» ASSIGNED TASK
Start at the line with "# KCl (Pm-3m): a worked LO-TO splitting" in the records below, stop at the line with "Aim: work out", and return every line in that span exactly, the two end lines included.

» GIVEN DATA
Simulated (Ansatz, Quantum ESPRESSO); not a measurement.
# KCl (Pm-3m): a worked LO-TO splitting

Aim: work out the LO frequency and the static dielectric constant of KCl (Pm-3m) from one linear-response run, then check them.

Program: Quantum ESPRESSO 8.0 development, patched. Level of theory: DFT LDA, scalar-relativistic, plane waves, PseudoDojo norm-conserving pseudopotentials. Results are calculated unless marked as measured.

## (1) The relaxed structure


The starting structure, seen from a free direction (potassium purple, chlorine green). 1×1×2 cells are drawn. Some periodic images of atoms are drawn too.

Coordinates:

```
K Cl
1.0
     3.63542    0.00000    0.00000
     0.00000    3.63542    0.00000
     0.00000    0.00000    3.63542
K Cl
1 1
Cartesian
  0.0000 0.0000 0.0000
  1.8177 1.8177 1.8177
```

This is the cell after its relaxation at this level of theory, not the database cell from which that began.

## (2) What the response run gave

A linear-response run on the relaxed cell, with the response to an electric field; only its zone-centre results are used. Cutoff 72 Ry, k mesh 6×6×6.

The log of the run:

» EXERCISE RESULT
# KCl (Pm-3m): a worked LO-TO splitting

Aim: work out the LO frequency and the static dielectric constant of KCl (Pm-3m) from one linear-response run, then check them.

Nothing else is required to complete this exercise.